Task item >> Everything from the first line of the material below through the line containing "This step treats" is to be printed exactly, and nothing more.

═══

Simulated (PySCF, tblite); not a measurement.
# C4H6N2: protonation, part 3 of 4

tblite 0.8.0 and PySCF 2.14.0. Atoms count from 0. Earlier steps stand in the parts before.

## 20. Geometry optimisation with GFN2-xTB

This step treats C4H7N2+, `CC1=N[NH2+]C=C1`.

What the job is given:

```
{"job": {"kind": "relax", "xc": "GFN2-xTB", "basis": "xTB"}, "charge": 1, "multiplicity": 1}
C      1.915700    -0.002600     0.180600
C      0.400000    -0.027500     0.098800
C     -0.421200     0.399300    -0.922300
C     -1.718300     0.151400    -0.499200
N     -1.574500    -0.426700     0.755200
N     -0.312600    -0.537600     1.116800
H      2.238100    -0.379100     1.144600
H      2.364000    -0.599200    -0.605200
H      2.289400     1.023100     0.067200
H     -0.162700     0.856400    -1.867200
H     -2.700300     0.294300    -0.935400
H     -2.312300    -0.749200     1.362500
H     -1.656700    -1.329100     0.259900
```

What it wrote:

═══

Response area >>
Simulated (PySCF, tblite); not a measurement.
# C4H6N2: protonation, part 3 of 4

tblite 0.8.0 and PySCF 2.14.0. Atoms count from 0. Earlier steps stand in the parts before.

## 20. Geometry optimisation with GFN2-xTB

This step treats C4H7N2+, `CC1=N[NH2+]C=C1`.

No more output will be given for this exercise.